Below are some records. Return exactly the lines from the one containing "Method: DFT, PBEsol, PAW" through the one containing "The cut or typed", both included, and only those.

▶ Excerpted records
★ ★ ★ ★ ★ ★ ★

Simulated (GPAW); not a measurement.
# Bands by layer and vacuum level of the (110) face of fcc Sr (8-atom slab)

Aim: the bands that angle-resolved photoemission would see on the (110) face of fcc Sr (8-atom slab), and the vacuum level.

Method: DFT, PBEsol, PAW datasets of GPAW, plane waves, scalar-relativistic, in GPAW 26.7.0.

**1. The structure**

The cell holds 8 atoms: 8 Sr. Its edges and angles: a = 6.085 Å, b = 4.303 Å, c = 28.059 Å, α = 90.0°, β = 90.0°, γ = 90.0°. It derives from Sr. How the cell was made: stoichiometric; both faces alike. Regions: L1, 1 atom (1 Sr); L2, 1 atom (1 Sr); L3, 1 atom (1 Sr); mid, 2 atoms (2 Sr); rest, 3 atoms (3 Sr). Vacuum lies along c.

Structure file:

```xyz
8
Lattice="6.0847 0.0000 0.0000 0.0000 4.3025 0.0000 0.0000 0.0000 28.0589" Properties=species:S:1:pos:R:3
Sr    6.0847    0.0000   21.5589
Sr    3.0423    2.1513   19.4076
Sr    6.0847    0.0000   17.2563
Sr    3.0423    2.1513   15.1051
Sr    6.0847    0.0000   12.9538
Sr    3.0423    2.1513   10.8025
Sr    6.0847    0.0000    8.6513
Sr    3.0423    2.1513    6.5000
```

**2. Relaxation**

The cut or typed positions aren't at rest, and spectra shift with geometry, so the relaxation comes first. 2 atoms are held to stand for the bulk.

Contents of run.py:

★ ★ ★ ★ ★ ★ ★

▶ Exercise result
Method: DFT, PBEsol, PAW datasets of GPAW, plane waves, scalar-relativistic, in GPAW 26.7.0.

**1. The structure**

The cell holds 8 atoms: 8 Sr. Its edges and angles: a = 6.085 Å, b = 4.303 Å, c = 28.059 Å, α = 90.0°, β = 90.0°, γ = 90.0°. It derives from Sr. How the cell was made: stoichiometric; both faces alike. Regions: L1, 1 atom (1 Sr); L2, 1 atom (1 Sr); L3, 1 atom (1 Sr); mid, 2 atoms (2 Sr); rest, 3 atoms (3 Sr). Vacuum lies along c.

Structure file:

```xyz
8
Lattice="6.0847 0.0000 0.0000 0.0000 4.3025 0.0000 0.0000 0.0000 28.0589" Properties=species:S:1:pos:R:3
Sr    6.0847    0.0000   21.5589
Sr    3.0423    2.1513   19.4076
Sr    6.0847    0.0000   17.2563
Sr    3.0423    2.1513   15.1051
Sr    6.0847    0.0000   12.9538
Sr    3.0423    2.1513   10.8025
Sr    6.0847    0.0000    8.6513
Sr    3.0423    2.1513    6.5000
```

**2. Relaxation**

The cut or typed positions aren't at rest, and spectra shift with geometry, so the relaxation comes first. 2 atoms are held to stand for the bulk.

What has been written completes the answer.